- **Material shown**
-- -- --

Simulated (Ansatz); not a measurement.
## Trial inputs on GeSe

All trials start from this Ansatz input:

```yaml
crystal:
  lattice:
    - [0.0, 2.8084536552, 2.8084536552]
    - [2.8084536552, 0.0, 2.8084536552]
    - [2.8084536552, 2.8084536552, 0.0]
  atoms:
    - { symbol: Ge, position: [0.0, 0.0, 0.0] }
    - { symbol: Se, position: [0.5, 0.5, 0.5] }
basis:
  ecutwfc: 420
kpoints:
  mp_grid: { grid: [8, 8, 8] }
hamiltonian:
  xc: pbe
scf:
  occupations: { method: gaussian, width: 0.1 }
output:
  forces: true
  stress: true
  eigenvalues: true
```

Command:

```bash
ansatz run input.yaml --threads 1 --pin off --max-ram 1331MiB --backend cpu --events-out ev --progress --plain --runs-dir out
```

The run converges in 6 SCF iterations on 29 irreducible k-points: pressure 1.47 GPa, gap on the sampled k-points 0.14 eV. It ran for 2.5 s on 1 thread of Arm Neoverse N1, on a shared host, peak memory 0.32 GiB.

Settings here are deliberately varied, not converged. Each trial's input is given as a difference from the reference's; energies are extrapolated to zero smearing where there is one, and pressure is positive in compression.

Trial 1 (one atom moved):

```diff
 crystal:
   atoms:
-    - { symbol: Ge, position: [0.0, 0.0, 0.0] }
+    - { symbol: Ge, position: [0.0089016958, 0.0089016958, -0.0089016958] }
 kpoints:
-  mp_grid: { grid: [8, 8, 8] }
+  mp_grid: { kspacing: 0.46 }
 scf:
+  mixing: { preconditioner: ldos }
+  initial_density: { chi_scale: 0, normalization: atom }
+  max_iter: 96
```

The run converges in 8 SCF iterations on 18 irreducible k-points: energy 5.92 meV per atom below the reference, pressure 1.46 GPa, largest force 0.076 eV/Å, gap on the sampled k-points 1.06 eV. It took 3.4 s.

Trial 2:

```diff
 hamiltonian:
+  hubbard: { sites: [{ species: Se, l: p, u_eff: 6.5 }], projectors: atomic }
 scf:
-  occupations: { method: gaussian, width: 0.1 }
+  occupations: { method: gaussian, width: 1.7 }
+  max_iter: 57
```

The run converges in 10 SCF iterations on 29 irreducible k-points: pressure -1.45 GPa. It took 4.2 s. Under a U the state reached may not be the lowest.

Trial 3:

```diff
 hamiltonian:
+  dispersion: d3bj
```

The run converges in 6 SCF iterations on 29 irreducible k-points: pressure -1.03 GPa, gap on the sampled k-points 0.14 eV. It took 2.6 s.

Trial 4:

-- -- --

Please write out, exactly as they appear above, only the lines in the stretch from the line with "All trials start" through the line with "took 2.6 s.".

- **Solution**
All trials start from this Ansatz input:

```yaml
crystal:
  lattice:
    - [0.0, 2.8084536552, 2.8084536552]
    - [2.8084536552, 0.0, 2.8084536552]
    - [2.8084536552, 2.8084536552, 0.0]
  atoms:
    - { symbol: Ge, position: [0.0, 0.0, 0.0] }
    - { symbol: Se, position: [0.5, 0.5, 0.5] }
basis:
  ecutwfc: 420
kpoints:
  mp_grid: { grid: [8, 8, 8] }
hamiltonian:
  xc: pbe
scf:
  occupations: { method: gaussian, width: 0.1 }
output:
  forces: true
  stress: true
  eigenvalues: true
```

Command:

```bash
ansatz run input.yaml --threads 1 --pin off --max-ram 1331MiB --backend cpu --events-out ev --progress --plain --runs-dir out
```

The run converges in 6 SCF iterations on 29 irreducible k-points: pressure 1.47 GPa, gap on the sampled k-points 0.14 eV. It ran for 2.5 s on 1 thread of Arm Neoverse N1, on a shared host, peak memory 0.32 GiB.

Settings here are deliberately varied, not converged. Each trial's input is given as a difference from the reference's; energies are extrapolated to zero smearing where there is one, and pressure is positive in compression.

Trial 1 (one atom moved):

```diff
 crystal:
   atoms:
-    - { symbol: Ge, position: [0.0, 0.0, 0.0] }
+    - { symbol: Ge, position: [0.0089016958, 0.0089016958, -0.0089016958] }
 kpoints:
-  mp_grid: { grid: [8, 8, 8] }
+  mp_grid: { kspacing: 0.46 }
 scf:
+  mixing: { preconditioner: ldos }
+  initial_density: { chi_scale: 0, normalization: atom }
+  max_iter: 96
```

The run converges in 8 SCF iterations on 18 irreducible k-points: energy 5.92 meV per atom below the reference, pressure 1.46 GPa, largest force 0.076 eV/Å, gap on the sampled k-points 1.06 eV. It took 3.4 s.

Trial 2:

```diff
 hamiltonian:
+  hubbard: { sites: [{ species: Se, l: p, u_eff: 6.5 }], projectors: atomic }
 scf:
-  occupations: { method: gaussian, width: 0.1 }
+  occupations: { method: gaussian, width: 1.7 }
+  max_iter: 57
```

The run converges in 10 SCF iterations on 29 irreducible k-points: pressure -1.45 GPa. It took 4.2 s. Under a U the state reached may not be the lowest.

Trial 3:

```diff
 hamiltonian:
+  dispersion: d3bj
```

The run converges in 6 SCF iterations on 29 irreducible k-points: pressure -1.03 GPa, gap on the sampled k-points 0.14 eV. It took 2.6 s.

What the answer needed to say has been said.